──────── Data

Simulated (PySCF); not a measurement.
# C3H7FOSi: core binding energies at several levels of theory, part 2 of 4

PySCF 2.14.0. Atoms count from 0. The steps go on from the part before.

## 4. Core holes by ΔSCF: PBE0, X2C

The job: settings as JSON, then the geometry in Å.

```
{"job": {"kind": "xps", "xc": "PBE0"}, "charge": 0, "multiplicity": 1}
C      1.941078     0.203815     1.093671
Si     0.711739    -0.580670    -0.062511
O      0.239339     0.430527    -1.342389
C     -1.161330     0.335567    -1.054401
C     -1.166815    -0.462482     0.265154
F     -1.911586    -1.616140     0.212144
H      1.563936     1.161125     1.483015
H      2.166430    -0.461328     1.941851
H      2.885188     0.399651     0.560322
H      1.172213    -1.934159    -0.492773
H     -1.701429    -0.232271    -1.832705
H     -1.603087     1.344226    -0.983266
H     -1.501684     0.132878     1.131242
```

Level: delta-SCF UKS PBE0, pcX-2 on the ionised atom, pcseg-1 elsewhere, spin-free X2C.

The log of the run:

────────────────

→ Exercise
With the first line being the one containing "# C3H7FOSi: core" and the last line the one containing "Level: delta-SCF UKS", transcribe exactly the lines above that fall in that range.

→ Exercise solution
# C3H7FOSi: core binding energies at several levels of theory, part 2 of 4

PySCF 2.14.0. Atoms count from 0. The steps go on from the part before.

## 4. Core holes by ΔSCF: PBE0, X2C

The job: settings as JSON, then the geometry in Å.

```
{"job": {"kind": "xps", "xc": "PBE0"}, "charge": 0, "multiplicity": 1}
C      1.941078     0.203815     1.093671
Si     0.711739    -0.580670    -0.062511
O      0.239339     0.430527    -1.342389
C     -1.161330     0.335567    -1.054401
C     -1.166815    -0.462482     0.265154
F     -1.911586    -1.616140     0.212144
H      1.563936     1.161125     1.483015
H      2.166430    -0.461328     1.941851
H      2.885188     0.399651     0.560322
H      1.172213    -1.934159    -0.492773
H     -1.701429    -0.232271    -1.832705
H     -1.603087     1.344226    -0.983266
H     -1.501684     0.132878     1.131242
```

Level: delta-SCF UKS PBE0, pcX-2 on the ionised atom, pcseg-1 elsewhere, spin-free X2C.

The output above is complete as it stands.